Return verbatim every line from the first line of the data below to the line that contains "Program: Ansatz 0.2.0", inclusive, and no further.

= = = = = = =

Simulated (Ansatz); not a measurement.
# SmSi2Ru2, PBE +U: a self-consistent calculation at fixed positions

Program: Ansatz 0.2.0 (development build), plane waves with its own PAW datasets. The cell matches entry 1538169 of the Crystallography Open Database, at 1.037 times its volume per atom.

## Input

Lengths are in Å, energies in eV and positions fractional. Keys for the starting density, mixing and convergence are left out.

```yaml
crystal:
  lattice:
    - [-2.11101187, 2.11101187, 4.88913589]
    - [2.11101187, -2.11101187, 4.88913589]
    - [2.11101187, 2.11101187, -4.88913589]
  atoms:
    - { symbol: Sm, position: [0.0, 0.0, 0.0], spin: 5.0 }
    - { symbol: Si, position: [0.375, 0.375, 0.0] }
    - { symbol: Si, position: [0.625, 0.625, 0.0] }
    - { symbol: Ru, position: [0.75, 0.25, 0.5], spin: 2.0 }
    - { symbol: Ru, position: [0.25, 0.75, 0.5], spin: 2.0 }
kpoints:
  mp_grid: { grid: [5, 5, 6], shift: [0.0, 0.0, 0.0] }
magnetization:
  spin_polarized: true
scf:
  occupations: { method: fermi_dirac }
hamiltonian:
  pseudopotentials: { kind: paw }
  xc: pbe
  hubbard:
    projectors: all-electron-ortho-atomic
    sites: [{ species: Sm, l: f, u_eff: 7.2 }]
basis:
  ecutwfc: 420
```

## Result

= = = = = = =

EXERCISE RESULT:
Simulated (Ansatz); not a measurement.
# SmSi2Ru2, PBE +U: a self-consistent calculation at fixed positions

Program: Ansatz 0.2.0 (development build), plane waves with its own PAW datasets. The cell matches entry 1538169 of the Crystallography Open Database, at 1.037 times its volume per atom.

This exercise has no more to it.